### INFORMATION SHOWN
== Segment start ==

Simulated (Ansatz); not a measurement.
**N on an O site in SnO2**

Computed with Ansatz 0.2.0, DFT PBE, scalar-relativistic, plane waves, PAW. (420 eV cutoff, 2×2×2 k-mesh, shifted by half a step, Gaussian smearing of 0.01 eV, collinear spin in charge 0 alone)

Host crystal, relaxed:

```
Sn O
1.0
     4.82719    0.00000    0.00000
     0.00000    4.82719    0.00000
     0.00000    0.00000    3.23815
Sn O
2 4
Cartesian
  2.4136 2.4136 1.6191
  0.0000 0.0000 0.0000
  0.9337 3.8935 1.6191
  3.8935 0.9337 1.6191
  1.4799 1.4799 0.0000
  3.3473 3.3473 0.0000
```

== Segment end ==

### ASSIGNMENT
All lines of the data are to be repeated exactly as they stand.

### EXERCISE OUTPUT
Simulated (Ansatz); not a measurement.
**N on an O site in SnO2**

Computed with Ansatz 0.2.0, DFT PBE, scalar-relativistic, plane waves, PAW. (420 eV cutoff, 2×2×2 k-mesh, shifted by half a step, Gaussian smearing of 0.01 eV, collinear spin in charge 0 alone)

Host crystal, relaxed:

```
Sn O
1.0
     4.82719    0.00000    0.00000
     0.00000    4.82719    0.00000
     0.00000    0.00000    3.23815
Sn O
2 4
Cartesian
  2.4136 2.4136 1.6191
  0.0000 0.0000 0.0000
  0.9337 3.8935 1.6191
  3.8935 0.9337 1.6191
  1.4799 1.4799 0.0000
  3.3473 3.3473 0.0000
```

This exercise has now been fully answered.